### Data for analysis
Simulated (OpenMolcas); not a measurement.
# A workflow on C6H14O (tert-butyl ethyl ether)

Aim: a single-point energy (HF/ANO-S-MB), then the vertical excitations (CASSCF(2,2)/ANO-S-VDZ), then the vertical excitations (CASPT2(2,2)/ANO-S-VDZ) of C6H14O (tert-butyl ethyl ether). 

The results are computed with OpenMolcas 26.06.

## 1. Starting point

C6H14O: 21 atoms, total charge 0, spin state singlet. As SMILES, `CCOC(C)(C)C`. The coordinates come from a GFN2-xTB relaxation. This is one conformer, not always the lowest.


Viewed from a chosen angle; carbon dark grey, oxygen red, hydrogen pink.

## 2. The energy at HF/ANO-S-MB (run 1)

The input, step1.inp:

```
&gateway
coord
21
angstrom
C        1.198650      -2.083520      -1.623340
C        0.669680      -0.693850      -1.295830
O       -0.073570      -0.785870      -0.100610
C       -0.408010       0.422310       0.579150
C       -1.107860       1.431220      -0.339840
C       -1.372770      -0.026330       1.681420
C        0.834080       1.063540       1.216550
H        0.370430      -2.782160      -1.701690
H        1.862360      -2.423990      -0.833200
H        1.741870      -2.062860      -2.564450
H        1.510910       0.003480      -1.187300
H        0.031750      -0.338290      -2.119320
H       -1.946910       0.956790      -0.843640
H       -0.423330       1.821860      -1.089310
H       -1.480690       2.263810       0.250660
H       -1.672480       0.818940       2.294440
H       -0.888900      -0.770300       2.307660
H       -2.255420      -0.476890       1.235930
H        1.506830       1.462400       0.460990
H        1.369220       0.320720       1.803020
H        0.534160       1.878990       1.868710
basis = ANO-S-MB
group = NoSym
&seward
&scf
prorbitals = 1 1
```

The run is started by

### Required action
Of the entries above, transcribe exactly those lines that fall between the line containing "# A workflow" and the line containing "## 1. Starting point", together with those two lines.

### Response
# A workflow on C6H14O (tert-butyl ethyl ether)

Aim: a single-point energy (HF/ANO-S-MB), then the vertical excitations (CASSCF(2,2)/ANO-S-VDZ), then the vertical excitations (CASPT2(2,2)/ANO-S-VDZ) of C6H14O (tert-butyl ethyl ether). 

The results are computed with OpenMolcas 26.06.

## 1. Starting point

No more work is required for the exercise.